Assignment: In exact form, set down only those lines of the material that run from its first line to the line with "Symmetry: Pm-3m, No.", inclusive.

-- -- --
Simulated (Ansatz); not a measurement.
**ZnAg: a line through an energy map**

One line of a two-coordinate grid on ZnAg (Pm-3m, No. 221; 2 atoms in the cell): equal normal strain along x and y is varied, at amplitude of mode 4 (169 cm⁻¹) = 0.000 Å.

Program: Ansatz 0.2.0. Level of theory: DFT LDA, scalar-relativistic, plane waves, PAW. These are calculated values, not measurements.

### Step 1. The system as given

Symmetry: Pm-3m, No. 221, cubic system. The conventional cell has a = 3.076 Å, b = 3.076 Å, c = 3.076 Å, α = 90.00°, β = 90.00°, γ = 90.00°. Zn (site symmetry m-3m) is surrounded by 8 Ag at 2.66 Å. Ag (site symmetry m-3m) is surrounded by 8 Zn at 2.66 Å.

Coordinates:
-- -- --

Reply:
Simulated (Ansatz); not a measurement.
**ZnAg: a line through an energy map**

One line of a two-coordinate grid on ZnAg (Pm-3m, No. 221; 2 atoms in the cell): equal normal strain along x and y is varied, at amplitude of mode 4 (169 cm⁻¹) = 0.000 Å.

Program: Ansatz 0.2.0. Level of theory: DFT LDA, scalar-relativistic, plane waves, PAW. These are calculated values, not measurements.

### Step 1. The system as given

Symmetry: Pm-3m, No. 221, cubic system. The conventional cell has a = 3.076 Å, b = 3.076 Å, c = 3.076 Å, α = 90.00°, β = 90.00°, γ = 90.00°. Zn (site symmetry m-3m) is surrounded by 8 Ag at 2.66 Å. Ag (site symmetry m-3m) is surrounded by 8 Zn at 2.66 Å.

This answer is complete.